+ + + +

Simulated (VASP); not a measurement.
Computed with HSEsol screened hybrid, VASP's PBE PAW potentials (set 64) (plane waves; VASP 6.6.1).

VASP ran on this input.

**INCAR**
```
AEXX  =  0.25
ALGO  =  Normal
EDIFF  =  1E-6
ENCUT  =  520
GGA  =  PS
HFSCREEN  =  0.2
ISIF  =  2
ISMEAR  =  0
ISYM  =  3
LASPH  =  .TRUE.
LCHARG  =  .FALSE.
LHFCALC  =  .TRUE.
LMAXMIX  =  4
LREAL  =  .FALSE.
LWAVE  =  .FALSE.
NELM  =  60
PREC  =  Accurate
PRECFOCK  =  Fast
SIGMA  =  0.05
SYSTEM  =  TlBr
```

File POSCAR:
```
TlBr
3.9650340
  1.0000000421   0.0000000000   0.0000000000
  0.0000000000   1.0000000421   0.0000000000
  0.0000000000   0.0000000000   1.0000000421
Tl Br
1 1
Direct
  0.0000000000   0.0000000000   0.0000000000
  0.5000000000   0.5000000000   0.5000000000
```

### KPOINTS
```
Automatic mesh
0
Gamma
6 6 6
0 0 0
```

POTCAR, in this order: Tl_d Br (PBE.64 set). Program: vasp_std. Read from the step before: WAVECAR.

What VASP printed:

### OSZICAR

+ + + +

Assignment: Give the entries again exactly, every one.

Exercise solution:
Simulated (VASP); not a measurement.
Computed with HSEsol screened hybrid, VASP's PBE PAW potentials (set 64) (plane waves; VASP 6.6.1).

VASP ran on this input.

**INCAR**
```
AEXX  =  0.25
ALGO  =  Normal
EDIFF  =  1E-6
ENCUT  =  520
GGA  =  PS
HFSCREEN  =  0.2
ISIF  =  2
ISMEAR  =  0
ISYM  =  3
LASPH  =  .TRUE.
LCHARG  =  .FALSE.
LHFCALC  =  .TRUE.
LMAXMIX  =  4
LREAL  =  .FALSE.
LWAVE  =  .FALSE.
NELM  =  60
PREC  =  Accurate
PRECFOCK  =  Fast
SIGMA  =  0.05
SYSTEM  =  TlBr
```

File POSCAR:
```
TlBr
3.9650340
  1.0000000421   0.0000000000   0.0000000000
  0.0000000000   1.0000000421   0.0000000000
  0.0000000000   0.0000000000   1.0000000421
Tl Br
1 1
Direct
  0.0000000000   0.0000000000   0.0000000000
  0.5000000000   0.5000000000   0.5000000000
```

### KPOINTS
```
Automatic mesh
0
Gamma
6 6 6
0 0 0
```

POTCAR, in this order: Tl_d Br (PBE.64 set). Program: vasp_std. Read from the step before: WAVECAR.

What VASP printed:

### OSZICAR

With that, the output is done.